## Work item
Print the first line of the material below and each line after it, exactly as written, ending with the line that contains "Within 1 eV".

## Given entries
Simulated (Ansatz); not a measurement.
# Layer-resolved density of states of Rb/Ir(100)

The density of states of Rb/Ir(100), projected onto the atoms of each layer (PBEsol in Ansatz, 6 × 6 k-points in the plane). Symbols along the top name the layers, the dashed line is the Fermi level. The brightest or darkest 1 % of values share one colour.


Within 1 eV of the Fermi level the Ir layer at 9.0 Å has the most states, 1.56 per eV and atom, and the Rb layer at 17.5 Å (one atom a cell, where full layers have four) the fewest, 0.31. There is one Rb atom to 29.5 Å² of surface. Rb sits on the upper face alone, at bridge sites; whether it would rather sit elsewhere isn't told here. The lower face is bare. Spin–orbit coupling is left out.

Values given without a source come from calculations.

## Written answer
Simulated (Ansatz); not a measurement.
# Layer-resolved density of states of Rb/Ir(100)

The density of states of Rb/Ir(100), projected onto the atoms of each layer (PBEsol in Ansatz, 6 × 6 k-points in the plane). Symbols along the top name the layers, the dashed line is the Fermi level. The brightest or darkest 1 % of values share one colour.


Within 1 eV of the Fermi level the Ir layer at 9.0 Å has the most states, 1.56 per eV and atom, and the Rb layer at 17.5 Å (one atom a cell, where full layers have four) the fewest, 0.31. There is one Rb atom to 29.5 Å² of surface. Rb sits on the upper face alone, at bridge sites; whether it would rather sit elsewhere isn't told here. The lower face is bare. Spin–orbit coupling is left out.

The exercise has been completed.